----------

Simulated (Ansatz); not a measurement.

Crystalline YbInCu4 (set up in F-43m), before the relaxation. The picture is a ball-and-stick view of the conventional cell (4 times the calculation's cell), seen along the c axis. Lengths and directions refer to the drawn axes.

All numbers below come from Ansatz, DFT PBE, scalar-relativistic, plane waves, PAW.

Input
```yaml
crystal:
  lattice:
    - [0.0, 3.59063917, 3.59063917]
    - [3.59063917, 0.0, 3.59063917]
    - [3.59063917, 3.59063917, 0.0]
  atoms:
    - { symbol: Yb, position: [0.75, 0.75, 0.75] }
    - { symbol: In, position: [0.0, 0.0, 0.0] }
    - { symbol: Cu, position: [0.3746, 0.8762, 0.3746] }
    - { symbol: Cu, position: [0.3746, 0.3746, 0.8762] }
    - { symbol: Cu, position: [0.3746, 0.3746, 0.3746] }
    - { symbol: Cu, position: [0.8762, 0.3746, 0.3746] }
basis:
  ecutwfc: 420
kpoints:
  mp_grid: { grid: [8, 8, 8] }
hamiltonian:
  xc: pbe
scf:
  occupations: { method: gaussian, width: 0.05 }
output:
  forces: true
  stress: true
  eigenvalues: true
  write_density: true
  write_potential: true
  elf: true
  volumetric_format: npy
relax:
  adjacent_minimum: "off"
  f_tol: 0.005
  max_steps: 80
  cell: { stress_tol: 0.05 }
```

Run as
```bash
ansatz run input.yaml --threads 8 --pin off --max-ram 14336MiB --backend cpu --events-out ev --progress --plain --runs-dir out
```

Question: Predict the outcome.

----------

WORK ITEM: A word-for-word repeat of the full data is needed.

PROBLEM SOLUTION:
Simulated (Ansatz); not a measurement.

Crystalline YbInCu4 (set up in F-43m), before the relaxation. The picture is a ball-and-stick view of the conventional cell (4 times the calculation's cell), seen along the c axis. Lengths and directions refer to the drawn axes.

All numbers below come from Ansatz, DFT PBE, scalar-relativistic, plane waves, PAW.

Input
```yaml
crystal:
  lattice:
    - [0.0, 3.59063917, 3.59063917]
    - [3.59063917, 0.0, 3.59063917]
    - [3.59063917, 3.59063917, 0.0]
  atoms:
    - { symbol: Yb, position: [0.75, 0.75, 0.75] }
    - { symbol: In, position: [0.0, 0.0, 0.0] }
    - { symbol: Cu, position: [0.3746, 0.8762, 0.3746] }
    - { symbol: Cu, position: [0.3746, 0.3746, 0.8762] }
    - { symbol: Cu, position: [0.3746, 0.3746, 0.3746] }
    - { symbol: Cu, position: [0.8762, 0.3746, 0.3746] }
basis:
  ecutwfc: 420
kpoints:
  mp_grid: { grid: [8, 8, 8] }
hamiltonian:
  xc: pbe
scf:
  occupations: { method: gaussian, width: 0.05 }
output:
  forces: true
  stress: true
  eigenvalues: true
  write_density: true
  write_potential: true
  elf: true
  volumetric_format: npy
relax:
  adjacent_minimum: "off"
  f_tol: 0.005
  max_steps: 80
  cell: { stress_tol: 0.05 }
```

Run as
```bash
ansatz run input.yaml --threads 8 --pin off --max-ram 14336MiB --backend cpu --events-out ev --progress --plain --runs-dir out
```

Question: Predict the outcome.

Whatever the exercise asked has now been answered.